================================

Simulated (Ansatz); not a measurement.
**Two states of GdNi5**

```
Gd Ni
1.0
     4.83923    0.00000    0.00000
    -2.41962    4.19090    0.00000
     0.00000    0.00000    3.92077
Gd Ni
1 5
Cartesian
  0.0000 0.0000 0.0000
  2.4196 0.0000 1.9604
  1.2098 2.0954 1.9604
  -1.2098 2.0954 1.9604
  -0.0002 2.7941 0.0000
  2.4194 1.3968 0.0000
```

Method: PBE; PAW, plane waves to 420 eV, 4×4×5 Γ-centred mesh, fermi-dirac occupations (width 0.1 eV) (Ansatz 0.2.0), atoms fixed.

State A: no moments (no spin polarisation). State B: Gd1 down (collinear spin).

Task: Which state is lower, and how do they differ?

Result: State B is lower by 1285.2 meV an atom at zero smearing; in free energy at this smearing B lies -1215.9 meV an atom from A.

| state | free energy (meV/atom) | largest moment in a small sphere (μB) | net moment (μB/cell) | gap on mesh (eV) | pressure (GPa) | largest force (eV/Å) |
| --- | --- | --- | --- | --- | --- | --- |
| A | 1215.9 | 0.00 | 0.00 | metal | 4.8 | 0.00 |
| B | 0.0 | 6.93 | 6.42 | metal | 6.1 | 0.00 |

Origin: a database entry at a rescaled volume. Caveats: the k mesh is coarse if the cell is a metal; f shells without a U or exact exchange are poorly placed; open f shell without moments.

================================

Work instruction =>
Repeat every line of the records above exactly.

Worked solution =>
Simulated (Ansatz); not a measurement.
**Two states of GdNi5**

```
Gd Ni
1.0
     4.83923    0.00000    0.00000
    -2.41962    4.19090    0.00000
     0.00000    0.00000    3.92077
Gd Ni
1 5
Cartesian
  0.0000 0.0000 0.0000
  2.4196 0.0000 1.9604
  1.2098 2.0954 1.9604
  -1.2098 2.0954 1.9604
  -0.0002 2.7941 0.0000
  2.4194 1.3968 0.0000
```

Method: PBE; PAW, plane waves to 420 eV, 4×4×5 Γ-centred mesh, fermi-dirac occupations (width 0.1 eV) (Ansatz 0.2.0), atoms fixed.

State A: no moments (no spin polarisation). State B: Gd1 down (collinear spin).

Task: Which state is lower, and how do they differ?

Result: State B is lower by 1285.2 meV an atom at zero smearing; in free energy at this smearing B lies -1215.9 meV an atom from A.

| state | free energy (meV/atom) | largest moment in a small sphere (μB) | net moment (μB/cell) | gap on mesh (eV) | pressure (GPa) | largest force (eV/Å) |
| --- | --- | --- | --- | --- | --- | --- |
| A | 1215.9 | 0.00 | 0.00 | metal | 4.8 | 0.00 |
| B | 0.0 | 6.93 | 6.42 | metal | 6.1 | 0.00 |

Origin: a database entry at a rescaled volume. Caveats: the k mesh is coarse if the cell is a metal; f shells without a U or exact exchange are poorly placed; open f shell without moments.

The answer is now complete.